Top of Information shown

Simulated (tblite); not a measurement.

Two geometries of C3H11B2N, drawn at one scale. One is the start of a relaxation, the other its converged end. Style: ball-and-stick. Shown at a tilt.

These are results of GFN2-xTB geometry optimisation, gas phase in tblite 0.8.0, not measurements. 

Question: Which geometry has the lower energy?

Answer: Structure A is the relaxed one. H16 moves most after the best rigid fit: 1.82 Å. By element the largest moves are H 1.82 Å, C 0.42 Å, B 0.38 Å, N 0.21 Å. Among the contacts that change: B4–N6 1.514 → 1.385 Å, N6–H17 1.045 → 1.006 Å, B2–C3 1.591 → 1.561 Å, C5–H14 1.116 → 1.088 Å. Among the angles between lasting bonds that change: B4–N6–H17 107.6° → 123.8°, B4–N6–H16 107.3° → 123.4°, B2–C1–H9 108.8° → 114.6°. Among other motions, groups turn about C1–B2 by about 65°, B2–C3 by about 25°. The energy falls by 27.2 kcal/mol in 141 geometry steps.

Bottom of Information shown

### Action item
The line with "Question: Which geometry" marks the end; reproduce exactly every line from the start of the entries up to it, that line included.

### Answer box
Simulated (tblite); not a measurement.

Two geometries of C3H11B2N, drawn at one scale. One is the start of a relaxation, the other its converged end. Style: ball-and-stick. Shown at a tilt.

These are results of GFN2-xTB geometry optimisation, gas phase in tblite 0.8.0, not measurements. 

Question: Which geometry has the lower energy?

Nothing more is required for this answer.